The data should be printed again, exactly.

::::::::::

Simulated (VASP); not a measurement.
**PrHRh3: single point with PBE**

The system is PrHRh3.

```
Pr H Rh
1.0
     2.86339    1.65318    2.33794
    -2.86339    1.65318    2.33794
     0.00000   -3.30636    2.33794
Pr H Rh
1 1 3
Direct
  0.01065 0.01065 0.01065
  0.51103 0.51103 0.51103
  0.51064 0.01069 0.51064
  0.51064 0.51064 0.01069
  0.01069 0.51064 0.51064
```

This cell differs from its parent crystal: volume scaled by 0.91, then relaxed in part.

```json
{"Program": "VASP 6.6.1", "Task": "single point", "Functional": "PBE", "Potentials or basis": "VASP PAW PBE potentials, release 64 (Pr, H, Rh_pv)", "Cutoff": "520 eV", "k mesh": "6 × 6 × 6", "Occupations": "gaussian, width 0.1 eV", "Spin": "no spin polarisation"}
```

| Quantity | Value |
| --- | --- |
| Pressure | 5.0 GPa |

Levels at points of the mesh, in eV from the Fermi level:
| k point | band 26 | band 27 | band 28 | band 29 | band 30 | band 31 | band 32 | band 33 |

::::::::::

Problem solution
Simulated (VASP); not a measurement.
**PrHRh3: single point with PBE**

The system is PrHRh3.

```
Pr H Rh
1.0
     2.86339    1.65318    2.33794
    -2.86339    1.65318    2.33794
     0.00000   -3.30636    2.33794
Pr H Rh
1 1 3
Direct
  0.01065 0.01065 0.01065
  0.51103 0.51103 0.51103
  0.51064 0.01069 0.51064
  0.51064 0.51064 0.01069
  0.01069 0.51064 0.51064
```

This cell differs from its parent crystal: volume scaled by 0.91, then relaxed in part.

```json
{"Program": "VASP 6.6.1", "Task": "single point", "Functional": "PBE", "Potentials or basis": "VASP PAW PBE potentials, release 64 (Pr, H, Rh_pv)", "Cutoff": "520 eV", "k mesh": "6 × 6 × 6", "Occupations": "gaussian, width 0.1 eV", "Spin": "no spin polarisation"}
```

| Quantity | Value |
| --- | --- |
| Pressure | 5.0 GPa |

Levels at points of the mesh, in eV from the Fermi level:
| k point | band 26 | band 27 | band 28 | band 29 | band 30 | band 31 | band 32 | band 33 |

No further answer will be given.